Provided records:
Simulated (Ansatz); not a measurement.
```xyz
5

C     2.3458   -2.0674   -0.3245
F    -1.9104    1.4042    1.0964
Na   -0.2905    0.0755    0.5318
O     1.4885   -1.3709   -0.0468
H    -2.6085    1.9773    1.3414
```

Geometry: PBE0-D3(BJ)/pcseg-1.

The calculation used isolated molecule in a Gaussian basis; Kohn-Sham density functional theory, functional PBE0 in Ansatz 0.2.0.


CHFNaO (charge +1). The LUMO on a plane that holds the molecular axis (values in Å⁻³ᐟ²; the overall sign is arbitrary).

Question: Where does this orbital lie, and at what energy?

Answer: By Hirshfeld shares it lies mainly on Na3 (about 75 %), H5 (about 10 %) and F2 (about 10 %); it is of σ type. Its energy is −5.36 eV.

Exercise:
Once you find the line with "The calculation used" in the entries above, output it and each line after it up to and including the line with "Question: Where does", and nothing else.

Answer section:
The calculation used isolated molecule in a Gaussian basis; Kohn-Sham density functional theory, functional PBE0 in Ansatz 0.2.0.


CHFNaO (charge +1). The LUMO on a plane that holds the molecular axis (values in Å⁻³ᐟ²; the overall sign is arbitrary).

Question: Where does this orbital lie, and at what energy?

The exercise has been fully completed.